── DATA FOR REVIEW ──

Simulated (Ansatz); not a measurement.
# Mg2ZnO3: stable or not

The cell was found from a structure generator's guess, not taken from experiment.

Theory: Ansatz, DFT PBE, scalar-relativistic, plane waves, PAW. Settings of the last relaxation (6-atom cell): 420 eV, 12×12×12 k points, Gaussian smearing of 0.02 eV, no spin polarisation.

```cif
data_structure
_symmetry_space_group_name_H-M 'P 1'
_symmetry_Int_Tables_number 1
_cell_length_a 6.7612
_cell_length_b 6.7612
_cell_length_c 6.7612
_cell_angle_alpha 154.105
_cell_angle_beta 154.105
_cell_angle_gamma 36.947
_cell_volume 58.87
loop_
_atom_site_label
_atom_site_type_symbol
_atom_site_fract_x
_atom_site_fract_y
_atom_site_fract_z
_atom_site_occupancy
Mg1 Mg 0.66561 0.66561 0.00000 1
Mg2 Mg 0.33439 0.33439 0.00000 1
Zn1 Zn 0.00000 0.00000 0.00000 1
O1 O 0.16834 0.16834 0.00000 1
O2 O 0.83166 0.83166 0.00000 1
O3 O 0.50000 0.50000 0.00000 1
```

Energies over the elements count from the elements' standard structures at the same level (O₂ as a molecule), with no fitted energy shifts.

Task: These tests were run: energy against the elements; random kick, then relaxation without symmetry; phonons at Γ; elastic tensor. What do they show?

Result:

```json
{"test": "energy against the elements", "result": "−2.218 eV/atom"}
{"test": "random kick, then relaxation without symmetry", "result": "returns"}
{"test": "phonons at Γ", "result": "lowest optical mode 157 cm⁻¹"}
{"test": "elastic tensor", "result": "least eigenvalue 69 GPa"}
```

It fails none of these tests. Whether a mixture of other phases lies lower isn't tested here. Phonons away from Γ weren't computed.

───

*REQUIREMENT*: What you return should be the lines from the start of the data through the line with "Task: These tests", quoted exactly and nothing more.

*TASK OUTPUT*:
Simulated (Ansatz); not a measurement.
# Mg2ZnO3: stable or not

The cell was found from a structure generator's guess, not taken from experiment.

Theory: Ansatz, DFT PBE, scalar-relativistic, plane waves, PAW. Settings of the last relaxation (6-atom cell): 420 eV, 12×12×12 k points, Gaussian smearing of 0.02 eV, no spin polarisation.

```cif
data_structure
_symmetry_space_group_name_H-M 'P 1'
_symmetry_Int_Tables_number 1
_cell_length_a 6.7612
_cell_length_b 6.7612
_cell_length_c 6.7612
_cell_angle_alpha 154.105
_cell_angle_beta 154.105
_cell_angle_gamma 36.947
_cell_volume 58.87
loop_
_atom_site_label
_atom_site_type_symbol
_atom_site_fract_x
_atom_site_fract_y
_atom_site_fract_z
_atom_site_occupancy
Mg1 Mg 0.66561 0.66561 0.00000 1
Mg2 Mg 0.33439 0.33439 0.00000 1
Zn1 Zn 0.00000 0.00000 0.00000 1
O1 O 0.16834 0.16834 0.00000 1
O2 O 0.83166 0.83166 0.00000 1
O3 O 0.50000 0.50000 0.00000 1
```

Energies over the elements count from the elements' standard structures at the same level (O₂ as a molecule), with no fitted energy shifts.

Task: These tests were run: energy against the elements; random kick, then relaxation without symmetry; phonons at Γ; elastic tensor. What do they show?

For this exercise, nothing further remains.